> _WORK ITEM_:
Set down exactly, from the records below, the line with "Method: DFT LDA, scalar-relativistic, in" through the line with "## The system as given", and nothing else.

> _GIVEN ENTRIES_:
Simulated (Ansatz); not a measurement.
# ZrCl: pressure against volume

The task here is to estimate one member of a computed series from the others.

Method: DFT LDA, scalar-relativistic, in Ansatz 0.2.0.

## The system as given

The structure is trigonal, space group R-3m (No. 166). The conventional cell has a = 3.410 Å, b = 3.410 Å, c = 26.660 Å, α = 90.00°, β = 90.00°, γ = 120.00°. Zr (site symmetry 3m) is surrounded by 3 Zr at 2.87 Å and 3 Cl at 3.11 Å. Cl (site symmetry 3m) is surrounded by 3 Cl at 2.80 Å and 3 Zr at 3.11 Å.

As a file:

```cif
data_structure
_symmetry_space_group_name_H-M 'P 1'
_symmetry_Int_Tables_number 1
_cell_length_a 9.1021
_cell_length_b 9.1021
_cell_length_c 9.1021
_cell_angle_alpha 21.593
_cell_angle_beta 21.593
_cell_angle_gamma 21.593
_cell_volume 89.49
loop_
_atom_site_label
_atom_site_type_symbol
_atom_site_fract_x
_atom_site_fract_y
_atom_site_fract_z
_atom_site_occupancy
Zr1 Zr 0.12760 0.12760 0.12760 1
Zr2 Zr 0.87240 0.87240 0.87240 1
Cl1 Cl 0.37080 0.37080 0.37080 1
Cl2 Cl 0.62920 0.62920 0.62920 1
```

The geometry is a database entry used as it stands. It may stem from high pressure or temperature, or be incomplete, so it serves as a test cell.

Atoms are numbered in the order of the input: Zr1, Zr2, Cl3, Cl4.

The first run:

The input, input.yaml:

> _PROBLEM SOLUTION_:
Method: DFT LDA, scalar-relativistic, in Ansatz 0.2.0.

## The system as given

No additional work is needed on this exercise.